## ASSIGNMENT
Repeat the entries that follow from start to finish, keeping every character.

## DATA
========================================================================

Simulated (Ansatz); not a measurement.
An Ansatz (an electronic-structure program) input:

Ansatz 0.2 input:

========================================================================

## REPLY
Simulated (Ansatz); not a measurement.
An Ansatz (an electronic-structure program) input:

Ansatz 0.2 input:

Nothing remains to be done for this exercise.